Requirement -> From the entries below, please output exactly the lines starting at the one containing "Calculations: Ansatz (a" and ending at the one containing "One change was", both included.

Data provided ->
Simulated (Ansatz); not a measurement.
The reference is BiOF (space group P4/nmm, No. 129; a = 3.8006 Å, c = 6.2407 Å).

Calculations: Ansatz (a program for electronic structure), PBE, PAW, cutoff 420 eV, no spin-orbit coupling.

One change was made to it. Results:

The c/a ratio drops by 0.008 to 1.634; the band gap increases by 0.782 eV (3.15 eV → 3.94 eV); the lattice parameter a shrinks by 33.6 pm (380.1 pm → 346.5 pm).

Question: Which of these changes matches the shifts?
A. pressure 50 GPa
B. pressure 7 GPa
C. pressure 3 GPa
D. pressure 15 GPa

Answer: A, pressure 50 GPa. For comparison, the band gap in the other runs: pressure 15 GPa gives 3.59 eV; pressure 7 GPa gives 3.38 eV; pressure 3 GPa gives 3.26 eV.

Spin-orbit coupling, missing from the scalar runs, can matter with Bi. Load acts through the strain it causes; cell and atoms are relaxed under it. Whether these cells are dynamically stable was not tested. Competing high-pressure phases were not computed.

Exercise result ->
Calculations: Ansatz (a program for electronic structure), PBE, PAW, cutoff 420 eV, no spin-orbit coupling.

One change was made to it. Results:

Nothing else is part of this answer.